--- WORK REQUEST ---
All that is wanted is a word-for-word copy of the data from its first line to the line containing "The cell comes", both included.

══════

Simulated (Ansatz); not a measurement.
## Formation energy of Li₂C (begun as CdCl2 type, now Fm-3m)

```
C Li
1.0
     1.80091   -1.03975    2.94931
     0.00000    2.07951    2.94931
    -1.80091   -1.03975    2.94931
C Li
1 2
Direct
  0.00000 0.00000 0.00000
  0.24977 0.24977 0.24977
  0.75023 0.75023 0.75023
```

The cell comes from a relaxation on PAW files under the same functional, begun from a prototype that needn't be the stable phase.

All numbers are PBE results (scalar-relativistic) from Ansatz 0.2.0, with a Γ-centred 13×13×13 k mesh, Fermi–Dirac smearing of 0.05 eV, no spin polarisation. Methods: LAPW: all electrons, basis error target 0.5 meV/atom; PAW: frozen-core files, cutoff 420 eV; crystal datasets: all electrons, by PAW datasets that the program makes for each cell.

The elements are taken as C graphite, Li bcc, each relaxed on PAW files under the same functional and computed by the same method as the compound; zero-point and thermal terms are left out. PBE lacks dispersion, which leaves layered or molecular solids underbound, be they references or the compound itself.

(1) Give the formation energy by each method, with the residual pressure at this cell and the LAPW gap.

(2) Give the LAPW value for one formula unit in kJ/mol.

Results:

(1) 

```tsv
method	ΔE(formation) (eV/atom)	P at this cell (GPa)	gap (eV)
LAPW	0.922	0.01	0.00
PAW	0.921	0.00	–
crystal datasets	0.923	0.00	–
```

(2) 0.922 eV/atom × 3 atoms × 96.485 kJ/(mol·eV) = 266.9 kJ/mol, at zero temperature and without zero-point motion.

══════

--- ANSWER SECTION ---
Simulated (Ansatz); not a measurement.
## Formation energy of Li₂C (begun as CdCl2 type, now Fm-3m)

```
C Li
1.0
     1.80091   -1.03975    2.94931
     0.00000    2.07951    2.94931
    -1.80091   -1.03975    2.94931
C Li
1 2
Direct
  0.00000 0.00000 0.00000
  0.24977 0.24977 0.24977
  0.75023 0.75023 0.75023
```

The cell comes from a relaxation on PAW files under the same functional, begun from a prototype that needn't be the stable phase.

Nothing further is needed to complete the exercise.